------ Supplied material ------
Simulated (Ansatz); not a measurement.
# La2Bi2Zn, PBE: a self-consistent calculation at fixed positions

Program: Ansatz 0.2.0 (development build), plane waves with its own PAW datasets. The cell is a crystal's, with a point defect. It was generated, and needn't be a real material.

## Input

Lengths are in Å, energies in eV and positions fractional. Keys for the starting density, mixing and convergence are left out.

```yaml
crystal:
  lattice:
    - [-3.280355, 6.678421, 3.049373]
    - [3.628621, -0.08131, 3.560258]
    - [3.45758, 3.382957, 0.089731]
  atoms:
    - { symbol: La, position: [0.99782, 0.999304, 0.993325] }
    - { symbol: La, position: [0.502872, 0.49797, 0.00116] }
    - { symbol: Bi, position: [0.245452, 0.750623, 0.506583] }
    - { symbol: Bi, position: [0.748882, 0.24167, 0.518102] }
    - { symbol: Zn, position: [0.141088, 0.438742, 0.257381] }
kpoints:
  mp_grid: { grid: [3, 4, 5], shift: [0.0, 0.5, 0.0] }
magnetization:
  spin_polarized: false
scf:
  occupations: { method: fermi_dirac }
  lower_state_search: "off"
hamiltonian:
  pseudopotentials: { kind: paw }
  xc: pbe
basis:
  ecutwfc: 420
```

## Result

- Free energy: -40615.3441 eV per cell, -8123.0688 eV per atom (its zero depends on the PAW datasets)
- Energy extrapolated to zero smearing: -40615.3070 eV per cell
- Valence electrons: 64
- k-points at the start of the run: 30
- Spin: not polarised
------

▸ **Work task**: Nothing beyond the lines from the start of the entries through the line with "# La2Bi2Zn, PBE: a" should appear. Repeat those lines exactly, both ends included.

▸ **Written reply**:
Simulated (Ansatz); not a measurement.
# La2Bi2Zn, PBE: a self-consistent calculation at fixed positions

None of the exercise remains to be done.